=== Section Start ===
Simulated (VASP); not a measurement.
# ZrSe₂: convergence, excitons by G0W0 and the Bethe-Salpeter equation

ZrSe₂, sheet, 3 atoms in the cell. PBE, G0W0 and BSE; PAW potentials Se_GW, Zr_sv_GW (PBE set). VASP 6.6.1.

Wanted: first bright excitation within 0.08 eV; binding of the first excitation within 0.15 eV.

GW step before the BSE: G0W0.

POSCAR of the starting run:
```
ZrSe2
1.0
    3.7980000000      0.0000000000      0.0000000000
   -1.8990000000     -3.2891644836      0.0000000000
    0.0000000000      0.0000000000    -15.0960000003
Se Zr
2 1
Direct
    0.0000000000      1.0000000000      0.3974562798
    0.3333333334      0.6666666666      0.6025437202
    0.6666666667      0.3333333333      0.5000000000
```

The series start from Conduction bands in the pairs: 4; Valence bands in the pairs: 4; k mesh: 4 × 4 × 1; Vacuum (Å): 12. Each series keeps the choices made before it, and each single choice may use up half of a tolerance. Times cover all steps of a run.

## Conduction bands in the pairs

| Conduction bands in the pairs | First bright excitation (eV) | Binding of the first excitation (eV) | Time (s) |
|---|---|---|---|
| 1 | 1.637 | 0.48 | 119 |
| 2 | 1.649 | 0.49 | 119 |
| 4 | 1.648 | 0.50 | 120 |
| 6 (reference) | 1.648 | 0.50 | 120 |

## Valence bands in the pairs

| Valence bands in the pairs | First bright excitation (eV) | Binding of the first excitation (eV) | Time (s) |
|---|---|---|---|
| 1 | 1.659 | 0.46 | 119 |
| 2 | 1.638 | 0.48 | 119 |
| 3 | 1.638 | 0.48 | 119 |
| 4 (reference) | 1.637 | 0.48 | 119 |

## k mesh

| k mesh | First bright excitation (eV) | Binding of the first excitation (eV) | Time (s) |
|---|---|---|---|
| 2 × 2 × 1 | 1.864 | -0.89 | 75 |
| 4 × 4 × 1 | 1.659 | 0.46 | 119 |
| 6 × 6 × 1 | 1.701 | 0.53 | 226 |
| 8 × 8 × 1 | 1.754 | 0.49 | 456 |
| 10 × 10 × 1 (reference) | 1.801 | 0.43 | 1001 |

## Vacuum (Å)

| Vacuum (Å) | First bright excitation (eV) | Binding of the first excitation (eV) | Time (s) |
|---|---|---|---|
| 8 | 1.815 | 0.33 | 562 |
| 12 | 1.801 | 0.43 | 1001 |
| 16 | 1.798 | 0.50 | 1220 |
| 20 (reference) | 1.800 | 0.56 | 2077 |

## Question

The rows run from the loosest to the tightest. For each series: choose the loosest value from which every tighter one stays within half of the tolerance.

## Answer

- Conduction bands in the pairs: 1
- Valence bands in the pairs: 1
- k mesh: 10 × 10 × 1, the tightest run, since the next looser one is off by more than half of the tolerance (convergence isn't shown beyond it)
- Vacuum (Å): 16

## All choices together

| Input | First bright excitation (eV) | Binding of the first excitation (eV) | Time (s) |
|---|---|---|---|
=== Section End ===

> **REQUIREMENT**
Starting at the first line of the listing, retype every line up to and including the one with "GW step before the BSE: G0W0.".

> **REPLY**
Simulated (VASP); not a measurement.
# ZrSe₂: convergence, excitons by G0W0 and the Bethe-Salpeter equation

ZrSe₂, sheet, 3 atoms in the cell. PBE, G0W0 and BSE; PAW potentials Se_GW, Zr_sv_GW (PBE set). VASP 6.6.1.

Wanted: first bright excitation within 0.08 eV; binding of the first excitation within 0.15 eV.

GW step before the BSE: G0W0.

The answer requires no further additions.